# EXERCISE
Exactly as they stand, set down all of the records again.

────────────────────
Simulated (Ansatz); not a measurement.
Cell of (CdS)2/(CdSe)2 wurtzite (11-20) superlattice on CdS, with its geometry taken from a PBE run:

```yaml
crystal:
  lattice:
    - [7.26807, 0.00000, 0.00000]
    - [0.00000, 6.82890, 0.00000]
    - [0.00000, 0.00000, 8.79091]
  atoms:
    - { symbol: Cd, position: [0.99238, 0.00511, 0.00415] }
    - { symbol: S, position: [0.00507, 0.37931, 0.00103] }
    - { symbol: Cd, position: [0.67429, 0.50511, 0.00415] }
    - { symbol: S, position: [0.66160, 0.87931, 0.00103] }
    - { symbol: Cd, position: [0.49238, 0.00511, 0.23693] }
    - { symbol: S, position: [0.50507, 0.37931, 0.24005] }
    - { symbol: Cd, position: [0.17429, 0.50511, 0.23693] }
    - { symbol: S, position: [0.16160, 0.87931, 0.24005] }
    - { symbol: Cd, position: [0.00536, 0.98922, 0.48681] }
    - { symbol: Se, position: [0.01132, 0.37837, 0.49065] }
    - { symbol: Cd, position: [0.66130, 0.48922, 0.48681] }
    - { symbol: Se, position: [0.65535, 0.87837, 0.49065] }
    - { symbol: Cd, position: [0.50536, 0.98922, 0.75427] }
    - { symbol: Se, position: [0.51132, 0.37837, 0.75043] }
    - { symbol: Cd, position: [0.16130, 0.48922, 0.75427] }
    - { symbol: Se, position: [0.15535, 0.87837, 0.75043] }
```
────────────────────

# WRITTEN RESPONSE
Simulated (Ansatz); not a measurement.
Cell of (CdS)2/(CdSe)2 wurtzite (11-20) superlattice on CdS, with its geometry taken from a PBE run:

```yaml
crystal:
  lattice:
    - [7.26807, 0.00000, 0.00000]
    - [0.00000, 6.82890, 0.00000]
    - [0.00000, 0.00000, 8.79091]
  atoms:
    - { symbol: Cd, position: [0.99238, 0.00511, 0.00415] }
    - { symbol: S, position: [0.00507, 0.37931, 0.00103] }
    - { symbol: Cd, position: [0.67429, 0.50511, 0.00415] }
    - { symbol: S, position: [0.66160, 0.87931, 0.00103] }
    - { symbol: Cd, position: [0.49238, 0.00511, 0.23693] }
    - { symbol: S, position: [0.50507, 0.37931, 0.24005] }
    - { symbol: Cd, position: [0.17429, 0.50511, 0.23693] }
    - { symbol: S, position: [0.16160, 0.87931, 0.24005] }
    - { symbol: Cd, position: [0.00536, 0.98922, 0.48681] }
    - { symbol: Se, position: [0.01132, 0.37837, 0.49065] }
    - { symbol: Cd, position: [0.66130, 0.48922, 0.48681] }
    - { symbol: Se, position: [0.65535, 0.87837, 0.49065] }
    - { symbol: Cd, position: [0.50536, 0.98922, 0.75427] }
    - { symbol: Se, position: [0.51132, 0.37837, 0.75043] }
    - { symbol: Cd, position: [0.16130, 0.48922, 0.75427] }
    - { symbol: Se, position: [0.15535, 0.87837, 0.75043] }
```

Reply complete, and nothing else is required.